_Activity:_
From the records below, set down exactly the lines starting with the line that contains "Method: DFT LDA, scalar-relativistic, plane" and going on through the line that contains "### Step 1. The structure". Nothing else is wanted.

[Data excerpts]

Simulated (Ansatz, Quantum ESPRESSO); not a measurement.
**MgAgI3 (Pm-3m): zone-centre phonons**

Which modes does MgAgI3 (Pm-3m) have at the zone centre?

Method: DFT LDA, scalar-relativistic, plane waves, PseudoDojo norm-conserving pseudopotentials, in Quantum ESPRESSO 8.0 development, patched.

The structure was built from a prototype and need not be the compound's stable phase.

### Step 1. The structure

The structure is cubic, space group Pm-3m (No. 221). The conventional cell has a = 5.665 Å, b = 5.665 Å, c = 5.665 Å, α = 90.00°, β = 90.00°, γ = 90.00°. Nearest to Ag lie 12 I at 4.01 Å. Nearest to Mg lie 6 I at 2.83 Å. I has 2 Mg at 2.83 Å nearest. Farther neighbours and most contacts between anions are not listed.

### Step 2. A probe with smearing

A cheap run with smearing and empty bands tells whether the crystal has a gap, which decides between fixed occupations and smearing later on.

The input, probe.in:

[/Data excerpts]

_Response box:_
Method: DFT LDA, scalar-relativistic, plane waves, PseudoDojo norm-conserving pseudopotentials, in Quantum ESPRESSO 8.0 development, patched.

The structure was built from a prototype and need not be the compound's stable phase.

### Step 1. The structure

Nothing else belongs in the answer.